Excerpted data:
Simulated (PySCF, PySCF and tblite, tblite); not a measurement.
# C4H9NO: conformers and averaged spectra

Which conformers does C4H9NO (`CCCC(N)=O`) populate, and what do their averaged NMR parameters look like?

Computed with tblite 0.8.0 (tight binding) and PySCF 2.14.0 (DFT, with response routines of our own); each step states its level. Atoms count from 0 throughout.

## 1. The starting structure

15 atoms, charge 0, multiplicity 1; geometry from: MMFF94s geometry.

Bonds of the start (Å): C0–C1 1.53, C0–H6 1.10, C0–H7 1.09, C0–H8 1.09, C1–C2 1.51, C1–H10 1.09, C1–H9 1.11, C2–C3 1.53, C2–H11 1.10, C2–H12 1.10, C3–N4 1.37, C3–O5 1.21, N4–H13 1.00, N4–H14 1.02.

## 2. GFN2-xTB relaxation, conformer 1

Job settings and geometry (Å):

Assigned task: Could you set down, word for word, only the lines above from the line with "## 1. The starting structure" to the line with "## 2. GFN2-xTB relaxation, conformer 1", including both?

Written response:
## 1. The starting structure

15 atoms, charge 0, multiplicity 1; geometry from: MMFF94s geometry.

Bonds of the start (Å): C0–C1 1.53, C0–H6 1.10, C0–H7 1.09, C0–H8 1.09, C1–C2 1.51, C1–H10 1.09, C1–H9 1.11, C2–C3 1.53, C2–H11 1.10, C2–H12 1.10, C3–N4 1.37, C3–O5 1.21, N4–H13 1.00, N4–H14 1.02.

## 2. GFN2-xTB relaxation, conformer 1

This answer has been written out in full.